Information
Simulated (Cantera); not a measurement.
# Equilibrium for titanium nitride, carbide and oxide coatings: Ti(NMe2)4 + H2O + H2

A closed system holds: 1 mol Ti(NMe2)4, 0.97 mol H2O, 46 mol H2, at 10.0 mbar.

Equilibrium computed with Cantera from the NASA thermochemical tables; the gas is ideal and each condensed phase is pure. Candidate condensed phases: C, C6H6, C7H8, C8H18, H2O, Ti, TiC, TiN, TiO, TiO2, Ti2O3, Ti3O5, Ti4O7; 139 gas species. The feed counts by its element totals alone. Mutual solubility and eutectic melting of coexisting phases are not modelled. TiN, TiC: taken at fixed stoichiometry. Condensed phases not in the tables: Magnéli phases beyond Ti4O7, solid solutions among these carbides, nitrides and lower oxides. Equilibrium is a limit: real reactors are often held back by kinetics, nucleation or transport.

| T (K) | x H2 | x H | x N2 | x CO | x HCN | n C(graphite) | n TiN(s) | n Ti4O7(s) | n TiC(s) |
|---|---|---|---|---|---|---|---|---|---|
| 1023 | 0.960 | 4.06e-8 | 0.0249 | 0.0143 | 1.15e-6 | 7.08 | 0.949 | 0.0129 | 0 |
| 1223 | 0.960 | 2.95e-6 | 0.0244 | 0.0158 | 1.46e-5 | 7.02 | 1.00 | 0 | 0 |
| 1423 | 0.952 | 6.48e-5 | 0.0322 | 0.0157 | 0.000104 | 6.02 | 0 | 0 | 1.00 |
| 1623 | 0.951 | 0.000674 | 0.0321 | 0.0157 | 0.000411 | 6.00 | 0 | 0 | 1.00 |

Work instruction
From the first line to the last, transcribe the data exactly.

Task answer
Simulated (Cantera); not a measurement.
# Equilibrium for titanium nitride, carbide and oxide coatings: Ti(NMe2)4 + H2O + H2

A closed system holds: 1 mol Ti(NMe2)4, 0.97 mol H2O, 46 mol H2, at 10.0 mbar.

Equilibrium computed with Cantera from the NASA thermochemical tables; the gas is ideal and each condensed phase is pure. Candidate condensed phases: C, C6H6, C7H8, C8H18, H2O, Ti, TiC, TiN, TiO, TiO2, Ti2O3, Ti3O5, Ti4O7; 139 gas species. The feed counts by its element totals alone. Mutual solubility and eutectic melting of coexisting phases are not modelled. TiN, TiC: taken at fixed stoichiometry. Condensed phases not in the tables: Magnéli phases beyond Ti4O7, solid solutions among these carbides, nitrides and lower oxides. Equilibrium is a limit: real reactors are often held back by kinetics, nucleation or transport.

| T (K) | x H2 | x H | x N2 | x CO | x HCN | n C(graphite) | n TiN(s) | n Ti4O7(s) | n TiC(s) |
|---|---|---|---|---|---|---|---|---|---|
| 1023 | 0.960 | 4.06e-8 | 0.0249 | 0.0143 | 1.15e-6 | 7.08 | 0.949 | 0.0129 | 0 |
| 1223 | 0.960 | 2.95e-6 | 0.0244 | 0.0158 | 1.46e-5 | 7.02 | 1.00 | 0 | 0 |
| 1423 | 0.952 | 6.48e-5 | 0.0322 | 0.0157 | 0.000104 | 6.02 | 0 | 0 | 1.00 |
| 1623 | 0.951 | 0.000674 | 0.0321 | 0.0157 | 0.000411 | 6.00 | 0 | 0 | 1.00 |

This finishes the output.